___ Extracted data

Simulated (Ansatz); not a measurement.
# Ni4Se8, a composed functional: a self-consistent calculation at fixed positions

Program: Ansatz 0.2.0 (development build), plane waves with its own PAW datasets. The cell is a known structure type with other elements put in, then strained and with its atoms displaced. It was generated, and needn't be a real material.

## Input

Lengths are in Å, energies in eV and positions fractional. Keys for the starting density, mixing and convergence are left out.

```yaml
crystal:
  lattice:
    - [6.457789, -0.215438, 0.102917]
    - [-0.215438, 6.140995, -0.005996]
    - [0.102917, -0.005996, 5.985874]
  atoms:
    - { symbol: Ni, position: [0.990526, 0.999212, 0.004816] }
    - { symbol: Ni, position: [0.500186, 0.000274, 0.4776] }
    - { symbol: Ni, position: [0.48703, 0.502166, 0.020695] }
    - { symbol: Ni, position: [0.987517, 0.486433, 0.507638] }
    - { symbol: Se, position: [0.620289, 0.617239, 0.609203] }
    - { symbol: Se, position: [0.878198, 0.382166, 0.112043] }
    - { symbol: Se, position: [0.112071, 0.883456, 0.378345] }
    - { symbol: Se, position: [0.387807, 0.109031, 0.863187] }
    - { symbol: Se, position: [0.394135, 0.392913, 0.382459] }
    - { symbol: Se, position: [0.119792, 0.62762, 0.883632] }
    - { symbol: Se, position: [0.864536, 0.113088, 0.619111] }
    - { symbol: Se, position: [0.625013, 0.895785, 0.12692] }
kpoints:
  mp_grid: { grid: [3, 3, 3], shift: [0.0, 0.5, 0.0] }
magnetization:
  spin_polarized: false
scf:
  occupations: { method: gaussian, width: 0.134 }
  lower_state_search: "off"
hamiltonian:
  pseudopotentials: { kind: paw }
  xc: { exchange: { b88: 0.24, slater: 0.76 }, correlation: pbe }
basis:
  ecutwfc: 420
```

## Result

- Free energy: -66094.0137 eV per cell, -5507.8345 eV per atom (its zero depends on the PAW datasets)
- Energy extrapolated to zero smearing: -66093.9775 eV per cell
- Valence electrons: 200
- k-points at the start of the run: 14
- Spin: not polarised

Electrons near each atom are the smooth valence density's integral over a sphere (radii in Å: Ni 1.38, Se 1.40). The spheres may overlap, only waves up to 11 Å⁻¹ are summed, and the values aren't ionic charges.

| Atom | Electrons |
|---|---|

______

- _Task item_: Once you reach the line containing "Electrons near each", include it and stop; until then, reproduce each line of the listing from its start exactly.

- _Response box_:
Simulated (Ansatz); not a measurement.
# Ni4Se8, a composed functional: a self-consistent calculation at fixed positions

Program: Ansatz 0.2.0 (development build), plane waves with its own PAW datasets. The cell is a known structure type with other elements put in, then strained and with its atoms displaced. It was generated, and needn't be a real material.

## Input

Lengths are in Å, energies in eV and positions fractional. Keys for the starting density, mixing and convergence are left out.

```yaml
crystal:
  lattice:
    - [6.457789, -0.215438, 0.102917]
    - [-0.215438, 6.140995, -0.005996]
    - [0.102917, -0.005996, 5.985874]
  atoms:
    - { symbol: Ni, position: [0.990526, 0.999212, 0.004816] }
    - { symbol: Ni, position: [0.500186, 0.000274, 0.4776] }
    - { symbol: Ni, position: [0.48703, 0.502166, 0.020695] }
    - { symbol: Ni, position: [0.987517, 0.486433, 0.507638] }
    - { symbol: Se, position: [0.620289, 0.617239, 0.609203] }
    - { symbol: Se, position: [0.878198, 0.382166, 0.112043] }
    - { symbol: Se, position: [0.112071, 0.883456, 0.378345] }
    - { symbol: Se, position: [0.387807, 0.109031, 0.863187] }
    - { symbol: Se, position: [0.394135, 0.392913, 0.382459] }
    - { symbol: Se, position: [0.119792, 0.62762, 0.883632] }
    - { symbol: Se, position: [0.864536, 0.113088, 0.619111] }
    - { symbol: Se, position: [0.625013, 0.895785, 0.12692] }
kpoints:
  mp_grid: { grid: [3, 3, 3], shift: [0.0, 0.5, 0.0] }
magnetization:
  spin_polarized: false
scf:
  occupations: { method: gaussian, width: 0.134 }
  lower_state_search: "off"
hamiltonian:
  pseudopotentials: { kind: paw }
  xc: { exchange: { b88: 0.24, slater: 0.76 }, correlation: pbe }
basis:
  ecutwfc: 420
```

## Result

- Free energy: -66094.0137 eV per cell, -5507.8345 eV per atom (its zero depends on the PAW datasets)
- Energy extrapolated to zero smearing: -66093.9775 eV per cell
- Valence electrons: 200
- k-points at the start of the run: 14
- Spin: not polarised

Electrons near each atom are the smooth valence density's integral over a sphere (radii in Å: Ni 1.38, Se 1.40). The spheres may overlap, only waves up to 11 Å⁻¹ are summed, and the values aren't ionic charges.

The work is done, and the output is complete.